▸ Exercise
Output the entire listing without altering anything.

▸ Dataset excerpts
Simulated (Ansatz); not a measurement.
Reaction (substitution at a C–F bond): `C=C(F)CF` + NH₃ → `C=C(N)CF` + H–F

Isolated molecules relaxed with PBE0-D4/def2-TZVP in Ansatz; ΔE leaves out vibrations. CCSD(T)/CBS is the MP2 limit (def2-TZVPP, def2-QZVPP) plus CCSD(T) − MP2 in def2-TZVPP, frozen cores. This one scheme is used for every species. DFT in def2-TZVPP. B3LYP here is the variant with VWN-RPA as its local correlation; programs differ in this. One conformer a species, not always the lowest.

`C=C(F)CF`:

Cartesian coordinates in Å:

▸ Task result
Simulated (Ansatz); not a measurement.
Reaction (substitution at a C–F bond): `C=C(F)CF` + NH₃ → `C=C(N)CF` + H–F

Isolated molecules relaxed with PBE0-D4/def2-TZVP in Ansatz; ΔE leaves out vibrations. CCSD(T)/CBS is the MP2 limit (def2-TZVPP, def2-QZVPP) plus CCSD(T) − MP2 in def2-TZVPP, frozen cores. This one scheme is used for every species. DFT in def2-TZVPP. B3LYP here is the variant with VWN-RPA as its local correlation; programs differ in this. One conformer a species, not always the lowest.

`C=C(F)CF`:

Cartesian coordinates in Å:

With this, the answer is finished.